- Action item -
The expected result is the material below, reproduced exactly from its first line through the line containing "Output of the".

- Source material -
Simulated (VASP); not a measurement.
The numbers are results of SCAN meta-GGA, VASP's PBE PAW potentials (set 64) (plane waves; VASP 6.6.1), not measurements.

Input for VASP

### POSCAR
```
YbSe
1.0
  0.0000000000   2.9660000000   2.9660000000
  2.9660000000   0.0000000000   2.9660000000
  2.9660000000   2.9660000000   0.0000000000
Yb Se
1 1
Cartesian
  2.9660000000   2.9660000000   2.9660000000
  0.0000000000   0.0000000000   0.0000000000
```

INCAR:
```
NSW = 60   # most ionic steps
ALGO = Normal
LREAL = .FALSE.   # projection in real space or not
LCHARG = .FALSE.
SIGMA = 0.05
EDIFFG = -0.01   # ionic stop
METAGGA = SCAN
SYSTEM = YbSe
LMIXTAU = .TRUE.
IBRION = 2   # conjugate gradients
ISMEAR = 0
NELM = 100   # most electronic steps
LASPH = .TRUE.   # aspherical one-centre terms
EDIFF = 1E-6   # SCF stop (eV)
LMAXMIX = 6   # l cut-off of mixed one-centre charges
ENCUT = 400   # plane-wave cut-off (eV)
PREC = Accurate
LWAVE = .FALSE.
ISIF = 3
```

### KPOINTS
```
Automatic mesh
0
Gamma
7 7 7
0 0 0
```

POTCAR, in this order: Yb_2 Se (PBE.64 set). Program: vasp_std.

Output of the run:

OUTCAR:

- Answer area -
Simulated (VASP); not a measurement.
The numbers are results of SCAN meta-GGA, VASP's PBE PAW potentials (set 64) (plane waves; VASP 6.6.1), not measurements.

Input for VASP

### POSCAR
```
YbSe
1.0
  0.0000000000   2.9660000000   2.9660000000
  2.9660000000   0.0000000000   2.9660000000
  2.9660000000   2.9660000000   0.0000000000
Yb Se
1 1
Cartesian
  2.9660000000   2.9660000000   2.9660000000
  0.0000000000   0.0000000000   0.0000000000
```

INCAR:
```
NSW = 60   # most ionic steps
ALGO = Normal
LREAL = .FALSE.   # projection in real space or not
LCHARG = .FALSE.
SIGMA = 0.05
EDIFFG = -0.01   # ionic stop
METAGGA = SCAN
SYSTEM = YbSe
LMIXTAU = .TRUE.
IBRION = 2   # conjugate gradients
ISMEAR = 0
NELM = 100   # most electronic steps
LASPH = .TRUE.   # aspherical one-centre terms
EDIFF = 1E-6   # SCF stop (eV)
LMAXMIX = 6   # l cut-off of mixed one-centre charges
ENCUT = 400   # plane-wave cut-off (eV)
PREC = Accurate
LWAVE = .FALSE.
ISIF = 3
```

### KPOINTS
```
Automatic mesh
0
Gamma
7 7 7
0 0 0
```

POTCAR, in this order: Yb_2 Se (PBE.64 set). Program: vasp_std.

Output of the run:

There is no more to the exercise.